Material supplied:
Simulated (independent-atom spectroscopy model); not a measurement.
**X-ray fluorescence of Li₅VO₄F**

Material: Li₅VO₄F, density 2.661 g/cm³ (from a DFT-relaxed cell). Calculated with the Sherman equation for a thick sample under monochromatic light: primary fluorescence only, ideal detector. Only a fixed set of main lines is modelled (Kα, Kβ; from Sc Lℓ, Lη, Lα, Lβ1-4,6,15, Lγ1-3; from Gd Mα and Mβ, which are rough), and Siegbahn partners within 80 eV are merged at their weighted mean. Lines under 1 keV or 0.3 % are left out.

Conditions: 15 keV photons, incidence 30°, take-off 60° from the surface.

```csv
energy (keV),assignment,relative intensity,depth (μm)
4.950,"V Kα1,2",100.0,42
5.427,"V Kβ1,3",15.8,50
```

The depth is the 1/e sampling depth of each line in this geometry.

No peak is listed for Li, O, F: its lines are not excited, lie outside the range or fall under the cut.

Work order: Your response should be the lines above from the first to the one containing "fluorescence of Li₅VO₄F**", inclusive, each given exactly.

Answer section:
Simulated (independent-atom spectroscopy model); not a measurement.
**X-ray fluorescence of Li₅VO₄F**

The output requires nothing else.